Required action
Nothing is needed except the lines below that run from the one with "Method: plane-wave PAW" through the one with "The cell holds", repeated exactly.

━━ Given records

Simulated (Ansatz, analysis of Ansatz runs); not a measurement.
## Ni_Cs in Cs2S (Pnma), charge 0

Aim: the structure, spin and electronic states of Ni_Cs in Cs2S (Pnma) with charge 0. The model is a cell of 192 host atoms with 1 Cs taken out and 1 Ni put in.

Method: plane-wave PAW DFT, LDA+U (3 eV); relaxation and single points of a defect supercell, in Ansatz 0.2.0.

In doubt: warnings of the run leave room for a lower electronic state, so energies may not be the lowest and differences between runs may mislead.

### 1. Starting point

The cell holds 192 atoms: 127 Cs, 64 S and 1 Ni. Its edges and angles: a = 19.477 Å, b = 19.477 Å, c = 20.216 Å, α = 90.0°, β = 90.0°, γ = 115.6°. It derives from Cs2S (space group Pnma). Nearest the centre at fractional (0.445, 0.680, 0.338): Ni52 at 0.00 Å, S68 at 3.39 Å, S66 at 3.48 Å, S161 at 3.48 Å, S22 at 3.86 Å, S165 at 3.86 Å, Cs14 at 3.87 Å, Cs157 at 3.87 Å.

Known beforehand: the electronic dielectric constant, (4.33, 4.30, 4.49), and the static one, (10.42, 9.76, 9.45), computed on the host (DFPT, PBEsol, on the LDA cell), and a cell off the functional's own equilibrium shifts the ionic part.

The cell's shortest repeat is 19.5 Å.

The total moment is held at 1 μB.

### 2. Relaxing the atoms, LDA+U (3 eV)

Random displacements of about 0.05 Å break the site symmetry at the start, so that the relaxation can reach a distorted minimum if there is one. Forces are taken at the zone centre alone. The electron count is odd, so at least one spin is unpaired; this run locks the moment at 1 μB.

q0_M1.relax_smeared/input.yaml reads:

━━━━

Problem solution
Method: plane-wave PAW DFT, LDA+U (3 eV); relaxation and single points of a defect supercell, in Ansatz 0.2.0.

In doubt: warnings of the run leave room for a lower electronic state, so energies may not be the lowest and differences between runs may mislead.

### 1. Starting point

The cell holds 192 atoms: 127 Cs, 64 S and 1 Ni. Its edges and angles: a = 19.477 Å, b = 19.477 Å, c = 20.216 Å, α = 90.0°, β = 90.0°, γ = 115.6°. It derives from Cs2S (space group Pnma). Nearest the centre at fractional (0.445, 0.680, 0.338): Ni52 at 0.00 Å, S68 at 3.39 Å, S66 at 3.48 Å, S161 at 3.48 Å, S22 at 3.86 Å, S165 at 3.86 Å, Cs14 at 3.87 Å, Cs157 at 3.87 Å.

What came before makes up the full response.